#### [Entries shown]
★ ★ ★ ★ ★

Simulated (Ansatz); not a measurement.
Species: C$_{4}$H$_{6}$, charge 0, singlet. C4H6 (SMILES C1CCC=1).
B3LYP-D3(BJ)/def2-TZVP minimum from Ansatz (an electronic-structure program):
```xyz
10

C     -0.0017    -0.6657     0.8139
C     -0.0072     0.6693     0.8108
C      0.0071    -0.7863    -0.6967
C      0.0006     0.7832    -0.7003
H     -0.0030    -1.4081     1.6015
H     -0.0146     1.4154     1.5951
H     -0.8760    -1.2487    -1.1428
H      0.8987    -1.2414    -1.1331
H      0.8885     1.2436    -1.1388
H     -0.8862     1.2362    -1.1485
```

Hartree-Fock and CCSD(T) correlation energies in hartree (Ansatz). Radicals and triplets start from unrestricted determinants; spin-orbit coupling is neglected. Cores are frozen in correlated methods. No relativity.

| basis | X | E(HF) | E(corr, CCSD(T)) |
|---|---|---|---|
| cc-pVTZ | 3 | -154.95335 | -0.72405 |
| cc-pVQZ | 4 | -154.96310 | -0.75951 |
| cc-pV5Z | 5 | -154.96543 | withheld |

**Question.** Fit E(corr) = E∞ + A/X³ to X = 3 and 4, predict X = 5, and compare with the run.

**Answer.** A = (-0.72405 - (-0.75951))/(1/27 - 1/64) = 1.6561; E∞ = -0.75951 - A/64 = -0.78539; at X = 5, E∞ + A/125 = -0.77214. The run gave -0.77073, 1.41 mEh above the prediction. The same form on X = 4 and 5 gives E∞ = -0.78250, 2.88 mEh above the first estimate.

★ ★ ★ ★ ★

#### [Work request]
Set down, exactly as they appear above, all lines from the one that has "E(corr, CCSD(T)) |" down to the one that has "with the run.", including those two and no others.

#### [Exercise answer]
| basis | X | E(HF) | E(corr, CCSD(T)) |
|---|---|---|---|
| cc-pVTZ | 3 | -154.95335 | -0.72405 |
| cc-pVQZ | 4 | -154.96310 | -0.75951 |
| cc-pV5Z | 5 | -154.96543 | withheld |

**Question.** Fit E(corr) = E∞ + A/X³ to X = 3 and 4, predict X = 5, and compare with the run.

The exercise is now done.